*** AVAILABLE DATA ***

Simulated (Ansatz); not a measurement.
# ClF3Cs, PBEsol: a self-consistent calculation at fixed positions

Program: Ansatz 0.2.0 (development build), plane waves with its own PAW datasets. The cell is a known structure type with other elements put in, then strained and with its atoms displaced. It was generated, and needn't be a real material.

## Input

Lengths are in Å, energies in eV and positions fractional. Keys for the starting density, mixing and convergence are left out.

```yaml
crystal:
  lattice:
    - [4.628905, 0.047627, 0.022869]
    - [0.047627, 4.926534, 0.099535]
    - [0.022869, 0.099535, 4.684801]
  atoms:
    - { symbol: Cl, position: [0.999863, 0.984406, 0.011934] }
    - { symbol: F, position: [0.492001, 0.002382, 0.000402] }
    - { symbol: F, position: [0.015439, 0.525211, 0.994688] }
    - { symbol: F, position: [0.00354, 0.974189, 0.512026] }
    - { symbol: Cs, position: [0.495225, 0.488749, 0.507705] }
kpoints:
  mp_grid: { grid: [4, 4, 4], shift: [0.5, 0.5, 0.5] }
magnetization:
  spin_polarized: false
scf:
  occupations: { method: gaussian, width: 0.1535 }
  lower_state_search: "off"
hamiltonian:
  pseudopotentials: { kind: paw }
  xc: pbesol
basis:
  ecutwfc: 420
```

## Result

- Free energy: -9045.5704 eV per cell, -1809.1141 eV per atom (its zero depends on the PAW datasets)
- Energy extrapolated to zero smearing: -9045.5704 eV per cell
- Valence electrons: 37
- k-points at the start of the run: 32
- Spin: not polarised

*** End of AVAILABLE DATA ***

→ **REQUIREMENT**
Restate the listing in full, preserving every word.

→ **WORKED SOLUTION**
Simulated (Ansatz); not a measurement.
# ClF3Cs, PBEsol: a self-consistent calculation at fixed positions

Program: Ansatz 0.2.0 (development build), plane waves with its own PAW datasets. The cell is a known structure type with other elements put in, then strained and with its atoms displaced. It was generated, and needn't be a real material.

## Input

Lengths are in Å, energies in eV and positions fractional. Keys for the starting density, mixing and convergence are left out.

```yaml
crystal:
  lattice:
    - [4.628905, 0.047627, 0.022869]
    - [0.047627, 4.926534, 0.099535]
    - [0.022869, 0.099535, 4.684801]
  atoms:
    - { symbol: Cl, position: [0.999863, 0.984406, 0.011934] }
    - { symbol: F, position: [0.492001, 0.002382, 0.000402] }
    - { symbol: F, position: [0.015439, 0.525211, 0.994688] }
    - { symbol: F, position: [0.00354, 0.974189, 0.512026] }
    - { symbol: Cs, position: [0.495225, 0.488749, 0.507705] }
kpoints:
  mp_grid: { grid: [4, 4, 4], shift: [0.5, 0.5, 0.5] }
magnetization:
  spin_polarized: false
scf:
  occupations: { method: gaussian, width: 0.1535 }
  lower_state_search: "off"
hamiltonian:
  pseudopotentials: { kind: paw }
  xc: pbesol
basis:
  ecutwfc: 420
```

## Result

- Free energy: -9045.5704 eV per cell, -1809.1141 eV per atom (its zero depends on the PAW datasets)
- Energy extrapolated to zero smearing: -9045.5704 eV per cell
- Valence electrons: 37
- k-points at the start of the run: 32
- Spin: not polarised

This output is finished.